= Dataset records =

........

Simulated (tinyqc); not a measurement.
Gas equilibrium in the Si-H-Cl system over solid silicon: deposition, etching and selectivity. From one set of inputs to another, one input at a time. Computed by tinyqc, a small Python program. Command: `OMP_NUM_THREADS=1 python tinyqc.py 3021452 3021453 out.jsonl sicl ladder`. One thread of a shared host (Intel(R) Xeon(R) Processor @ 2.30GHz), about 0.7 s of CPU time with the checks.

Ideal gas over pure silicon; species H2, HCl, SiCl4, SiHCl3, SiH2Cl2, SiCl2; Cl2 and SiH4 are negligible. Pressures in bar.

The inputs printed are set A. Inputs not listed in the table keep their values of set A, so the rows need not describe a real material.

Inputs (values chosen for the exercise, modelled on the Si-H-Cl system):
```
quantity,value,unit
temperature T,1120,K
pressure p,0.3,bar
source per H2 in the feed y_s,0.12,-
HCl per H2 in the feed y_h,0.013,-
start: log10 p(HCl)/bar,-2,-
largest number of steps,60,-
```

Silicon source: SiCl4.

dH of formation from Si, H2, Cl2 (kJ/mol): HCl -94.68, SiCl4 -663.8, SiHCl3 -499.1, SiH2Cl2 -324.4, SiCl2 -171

........

= Work request =
The listing above should be transcribed in full, exactly as written.

= Task result =
Simulated (tinyqc); not a measurement.
Gas equilibrium in the Si-H-Cl system over solid silicon: deposition, etching and selectivity. From one set of inputs to another, one input at a time. Computed by tinyqc, a small Python program. Command: `OMP_NUM_THREADS=1 python tinyqc.py 3021452 3021453 out.jsonl sicl ladder`. One thread of a shared host (Intel(R) Xeon(R) Processor @ 2.30GHz), about 0.7 s of CPU time with the checks.

Ideal gas over pure silicon; species H2, HCl, SiCl4, SiHCl3, SiH2Cl2, SiCl2; Cl2 and SiH4 are negligible. Pressures in bar.

The inputs printed are set A. Inputs not listed in the table keep their values of set A, so the rows need not describe a real material.

Inputs (values chosen for the exercise, modelled on the Si-H-Cl system):
```
quantity,value,unit
temperature T,1120,K
pressure p,0.3,bar
source per H2 in the feed y_s,0.12,-
HCl per H2 in the feed y_h,0.013,-
start: log10 p(HCl)/bar,-2,-
largest number of steps,60,-
```

Silicon source: SiCl4.

dH of formation from Si, H2, Cl2 (kJ/mol): HCl -94.68, SiCl4 -663.8, SiHCl3 -499.1, SiH2Cl2 -324.4, SiCl2 -171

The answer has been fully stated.